^^^^

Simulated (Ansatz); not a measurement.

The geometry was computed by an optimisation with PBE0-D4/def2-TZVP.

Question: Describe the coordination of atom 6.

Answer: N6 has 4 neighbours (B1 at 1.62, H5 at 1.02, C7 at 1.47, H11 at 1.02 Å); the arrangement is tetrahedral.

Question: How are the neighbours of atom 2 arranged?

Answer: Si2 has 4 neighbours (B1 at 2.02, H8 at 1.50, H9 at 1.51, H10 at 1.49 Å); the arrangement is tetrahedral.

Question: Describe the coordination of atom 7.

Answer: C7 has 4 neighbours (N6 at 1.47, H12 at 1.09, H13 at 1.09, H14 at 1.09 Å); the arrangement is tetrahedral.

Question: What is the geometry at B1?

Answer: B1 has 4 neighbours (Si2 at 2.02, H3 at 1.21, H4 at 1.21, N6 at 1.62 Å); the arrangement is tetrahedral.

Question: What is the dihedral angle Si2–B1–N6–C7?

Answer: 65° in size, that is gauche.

^^^^

[EXERCISE] The answer should be the first line of the material and every line after it through the line containing "Question: What is the dihedral", exactly as written, and nothing else.

[TASK OUTPUT]
Simulated (Ansatz); not a measurement.

The geometry was computed by an optimisation with PBE0-D4/def2-TZVP.

Question: Describe the coordination of atom 6.

Answer: N6 has 4 neighbours (B1 at 1.62, H5 at 1.02, C7 at 1.47, H11 at 1.02 Å); the arrangement is tetrahedral.

Question: How are the neighbours of atom 2 arranged?

Answer: Si2 has 4 neighbours (B1 at 2.02, H8 at 1.50, H9 at 1.51, H10 at 1.49 Å); the arrangement is tetrahedral.

Question: Describe the coordination of atom 7.

Answer: C7 has 4 neighbours (N6 at 1.47, H12 at 1.09, H13 at 1.09, H14 at 1.09 Å); the arrangement is tetrahedral.

Question: What is the geometry at B1?

Answer: B1 has 4 neighbours (Si2 at 2.02, H3 at 1.21, H4 at 1.21, N6 at 1.62 Å); the arrangement is tetrahedral.

Question: What is the dihedral angle Si2–B1–N6–C7?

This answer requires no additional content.